━━━━━━━━━━━━━━━━

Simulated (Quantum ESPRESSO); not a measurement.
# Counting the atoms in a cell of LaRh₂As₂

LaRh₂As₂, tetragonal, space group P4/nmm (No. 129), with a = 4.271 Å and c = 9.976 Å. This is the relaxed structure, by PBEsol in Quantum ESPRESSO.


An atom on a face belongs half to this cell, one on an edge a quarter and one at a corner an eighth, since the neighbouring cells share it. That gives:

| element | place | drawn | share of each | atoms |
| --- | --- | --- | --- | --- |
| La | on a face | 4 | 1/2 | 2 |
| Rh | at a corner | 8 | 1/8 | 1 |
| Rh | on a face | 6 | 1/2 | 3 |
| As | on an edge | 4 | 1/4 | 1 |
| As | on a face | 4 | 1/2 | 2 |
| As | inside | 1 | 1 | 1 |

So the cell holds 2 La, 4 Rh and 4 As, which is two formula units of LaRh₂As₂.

━━━━━━━━━━━━━━━━

Action item: In the listing above, the lines from the one containing "An atom on a" through the one containing "inside | 1 | 1 | 1 |" must be set down exactly, with no other lines.

Your solution:
An atom on a face belongs half to this cell, one on an edge a quarter and one at a corner an eighth, since the neighbouring cells share it. That gives:

| element | place | drawn | share of each | atoms |
| --- | --- | --- | --- | --- |
| La | on a face | 4 | 1/2 | 2 |
| Rh | at a corner | 8 | 1/8 | 1 |
| Rh | on a face | 6 | 1/2 | 3 |
| As | on an edge | 4 | 1/4 | 1 |
| As | on a face | 4 | 1/2 | 2 |
| As | inside | 1 | 1 | 1 |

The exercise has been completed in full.